_DATASET RECORDS_:
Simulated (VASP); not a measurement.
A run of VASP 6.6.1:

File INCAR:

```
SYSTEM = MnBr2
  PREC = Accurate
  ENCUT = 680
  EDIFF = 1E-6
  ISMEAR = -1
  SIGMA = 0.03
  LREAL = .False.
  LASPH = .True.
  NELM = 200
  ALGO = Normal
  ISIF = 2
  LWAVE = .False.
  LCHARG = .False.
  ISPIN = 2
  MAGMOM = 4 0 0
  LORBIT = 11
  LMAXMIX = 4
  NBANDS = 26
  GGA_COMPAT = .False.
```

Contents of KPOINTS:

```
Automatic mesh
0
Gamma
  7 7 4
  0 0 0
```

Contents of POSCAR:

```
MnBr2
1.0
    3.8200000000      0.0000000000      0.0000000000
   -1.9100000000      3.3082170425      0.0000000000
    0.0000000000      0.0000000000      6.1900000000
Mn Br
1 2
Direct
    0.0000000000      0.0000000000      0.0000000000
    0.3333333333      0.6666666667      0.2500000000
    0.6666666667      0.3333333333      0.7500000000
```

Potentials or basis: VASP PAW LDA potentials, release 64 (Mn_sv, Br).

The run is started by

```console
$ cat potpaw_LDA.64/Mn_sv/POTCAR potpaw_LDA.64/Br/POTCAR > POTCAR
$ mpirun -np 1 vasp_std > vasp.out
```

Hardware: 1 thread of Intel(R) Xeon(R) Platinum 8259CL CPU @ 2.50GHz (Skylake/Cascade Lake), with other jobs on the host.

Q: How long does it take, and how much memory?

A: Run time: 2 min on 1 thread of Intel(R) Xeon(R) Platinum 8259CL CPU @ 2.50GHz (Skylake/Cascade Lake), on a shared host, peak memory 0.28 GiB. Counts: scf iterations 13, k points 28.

_WORK REQUEST_: Precisely reproduce the lines of the entries, beginning at the first and ending at the one containing "Q: How long". Add nothing.

_ANSWER SECTION_:
Simulated (VASP); not a measurement.
A run of VASP 6.6.1:

File INCAR:

```
SYSTEM = MnBr2
  PREC = Accurate
  ENCUT = 680
  EDIFF = 1E-6
  ISMEAR = -1
  SIGMA = 0.03
  LREAL = .False.
  LASPH = .True.
  NELM = 200
  ALGO = Normal
  ISIF = 2
  LWAVE = .False.
  LCHARG = .False.
  ISPIN = 2
  MAGMOM = 4 0 0
  LORBIT = 11
  LMAXMIX = 4
  NBANDS = 26
  GGA_COMPAT = .False.
```

Contents of KPOINTS:

```
Automatic mesh
0
Gamma
  7 7 4
  0 0 0
```

Contents of POSCAR:

```
MnBr2
1.0
    3.8200000000      0.0000000000      0.0000000000
   -1.9100000000      3.3082170425      0.0000000000
    0.0000000000      0.0000000000      6.1900000000
Mn Br
1 2
Direct
    0.0000000000      0.0000000000      0.0000000000
    0.3333333333      0.6666666667      0.2500000000
    0.6666666667      0.3333333333      0.7500000000
```

Potentials or basis: VASP PAW LDA potentials, release 64 (Mn_sv, Br).

The run is started by

```console
$ cat potpaw_LDA.64/Mn_sv/POTCAR potpaw_LDA.64/Br/POTCAR > POTCAR
$ mpirun -np 1 vasp_std > vasp.out
```

Hardware: 1 thread of Intel(R) Xeon(R) Platinum 8259CL CPU @ 2.50GHz (Skylake/Cascade Lake), with other jobs on the host.

Q: How long does it take, and how much memory?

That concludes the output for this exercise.